▸ **WORK ORDER**: Give back the entries exactly, ending with the "Settings: a Γ-centred" line.

▸ **RAW DATA**:
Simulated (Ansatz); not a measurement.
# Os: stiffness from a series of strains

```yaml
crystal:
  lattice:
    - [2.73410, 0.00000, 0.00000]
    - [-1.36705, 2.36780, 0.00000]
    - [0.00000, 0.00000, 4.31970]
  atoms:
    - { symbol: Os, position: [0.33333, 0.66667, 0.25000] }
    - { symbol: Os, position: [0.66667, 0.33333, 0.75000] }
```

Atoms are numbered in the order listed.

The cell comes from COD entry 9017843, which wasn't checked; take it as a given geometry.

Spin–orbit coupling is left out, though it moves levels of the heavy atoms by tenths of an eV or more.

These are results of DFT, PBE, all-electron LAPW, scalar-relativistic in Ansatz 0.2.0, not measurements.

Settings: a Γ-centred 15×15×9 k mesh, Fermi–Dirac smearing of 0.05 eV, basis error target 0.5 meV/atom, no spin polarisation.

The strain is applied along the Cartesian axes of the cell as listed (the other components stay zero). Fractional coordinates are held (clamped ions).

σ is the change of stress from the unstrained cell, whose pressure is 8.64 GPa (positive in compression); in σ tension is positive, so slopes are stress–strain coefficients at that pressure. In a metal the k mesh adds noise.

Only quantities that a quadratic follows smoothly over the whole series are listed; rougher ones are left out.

▸ **YOUR RESPONSE**:
Simulated (Ansatz); not a measurement.
# Os: stiffness from a series of strains

```yaml
crystal:
  lattice:
    - [2.73410, 0.00000, 0.00000]
    - [-1.36705, 2.36780, 0.00000]
    - [0.00000, 0.00000, 4.31970]
  atoms:
    - { symbol: Os, position: [0.33333, 0.66667, 0.25000] }
    - { symbol: Os, position: [0.66667, 0.33333, 0.75000] }
```

Atoms are numbered in the order listed.

The cell comes from COD entry 9017843, which wasn't checked; take it as a given geometry.

Spin–orbit coupling is left out, though it moves levels of the heavy atoms by tenths of an eV or more.

These are results of DFT, PBE, all-electron LAPW, scalar-relativistic in Ansatz 0.2.0, not measurements.

Settings: a Γ-centred 15×15×9 k mesh, Fermi–Dirac smearing of 0.05 eV, basis error target 0.5 meV/atom, no spin polarisation.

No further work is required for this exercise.